:: Action item ::
Line by line, reproduce exactly the beginning of the listing below, ending with the line that contains "Ansatz 0.2.0 |" and adding nothing.

──────────
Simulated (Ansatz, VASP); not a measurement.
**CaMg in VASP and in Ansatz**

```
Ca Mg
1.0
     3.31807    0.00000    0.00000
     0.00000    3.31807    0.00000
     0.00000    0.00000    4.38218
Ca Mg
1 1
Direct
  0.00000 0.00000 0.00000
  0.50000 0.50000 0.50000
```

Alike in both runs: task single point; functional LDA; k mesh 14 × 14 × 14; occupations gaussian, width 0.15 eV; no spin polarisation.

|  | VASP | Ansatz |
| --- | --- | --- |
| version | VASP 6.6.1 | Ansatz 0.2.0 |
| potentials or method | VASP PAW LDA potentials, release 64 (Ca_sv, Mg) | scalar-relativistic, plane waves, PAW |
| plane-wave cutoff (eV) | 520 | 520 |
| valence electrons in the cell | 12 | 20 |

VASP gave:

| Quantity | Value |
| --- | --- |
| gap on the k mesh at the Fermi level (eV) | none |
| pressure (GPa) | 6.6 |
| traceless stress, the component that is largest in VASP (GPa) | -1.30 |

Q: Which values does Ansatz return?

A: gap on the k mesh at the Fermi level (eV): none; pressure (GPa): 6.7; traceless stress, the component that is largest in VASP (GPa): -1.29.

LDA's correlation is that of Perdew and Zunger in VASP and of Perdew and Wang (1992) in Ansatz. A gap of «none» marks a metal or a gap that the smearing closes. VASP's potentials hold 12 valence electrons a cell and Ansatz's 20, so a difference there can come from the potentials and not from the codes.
──────────

:: Result ::
Simulated (Ansatz, VASP); not a measurement.
**CaMg in VASP and in Ansatz**

```
Ca Mg
1.0
     3.31807    0.00000    0.00000
     0.00000    3.31807    0.00000
     0.00000    0.00000    4.38218
Ca Mg
1 1
Direct
  0.00000 0.00000 0.00000
  0.50000 0.50000 0.50000
```

Alike in both runs: task single point; functional LDA; k mesh 14 × 14 × 14; occupations gaussian, width 0.15 eV; no spin polarisation.

|  | VASP | Ansatz |
| --- | --- | --- |
| version | VASP 6.6.1 | Ansatz 0.2.0 |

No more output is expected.